● ● ● ●
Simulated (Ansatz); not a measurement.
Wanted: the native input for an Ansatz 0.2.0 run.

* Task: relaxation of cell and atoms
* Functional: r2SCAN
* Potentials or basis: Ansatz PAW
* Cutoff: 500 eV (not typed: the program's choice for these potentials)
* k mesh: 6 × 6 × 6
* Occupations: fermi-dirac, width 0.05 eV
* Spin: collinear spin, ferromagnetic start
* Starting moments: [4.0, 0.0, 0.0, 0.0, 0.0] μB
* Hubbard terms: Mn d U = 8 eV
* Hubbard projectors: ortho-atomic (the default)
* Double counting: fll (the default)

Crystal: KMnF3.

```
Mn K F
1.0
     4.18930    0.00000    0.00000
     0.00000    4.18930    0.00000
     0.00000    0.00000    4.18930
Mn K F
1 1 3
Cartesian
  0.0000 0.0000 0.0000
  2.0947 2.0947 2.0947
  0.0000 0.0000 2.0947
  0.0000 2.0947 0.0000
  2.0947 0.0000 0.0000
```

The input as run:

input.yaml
● ● ● ●

— ACTIVITY —
Each entry needs to be written out again, exactly as given.

— WRITTEN SOLUTION —
Simulated (Ansatz); not a measurement.
Wanted: the native input for an Ansatz 0.2.0 run.

* Task: relaxation of cell and atoms
* Functional: r2SCAN
* Potentials or basis: Ansatz PAW
* Cutoff: 500 eV (not typed: the program's choice for these potentials)
* k mesh: 6 × 6 × 6
* Occupations: fermi-dirac, width 0.05 eV
* Spin: collinear spin, ferromagnetic start
* Starting moments: [4.0, 0.0, 0.0, 0.0, 0.0] μB
* Hubbard terms: Mn d U = 8 eV
* Hubbard projectors: ortho-atomic (the default)
* Double counting: fll (the default)

Crystal: KMnF3.

```
Mn K F
1.0
     4.18930    0.00000    0.00000
     0.00000    4.18930    0.00000
     0.00000    0.00000    4.18930
Mn K F
1 1 3
Cartesian
  0.0000 0.0000 0.0000
  2.0947 2.0947 2.0947
  0.0000 0.0000 2.0947
  0.0000 2.0947 0.0000
  2.0947 0.0000 0.0000
```

The input as run:

input.yaml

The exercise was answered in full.